^^^^

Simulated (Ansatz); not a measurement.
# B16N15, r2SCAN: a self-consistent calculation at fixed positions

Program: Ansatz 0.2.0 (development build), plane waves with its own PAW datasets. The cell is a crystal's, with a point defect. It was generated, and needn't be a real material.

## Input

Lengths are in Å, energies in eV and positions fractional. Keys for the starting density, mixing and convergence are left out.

^^^^

[Brief]
Exactly repeat the lines above, from the opening line through the one with "# B16N15, r2SCAN: a", and include nothing else.

[Result]
Simulated (Ansatz); not a measurement.
# B16N15, r2SCAN: a self-consistent calculation at fixed positions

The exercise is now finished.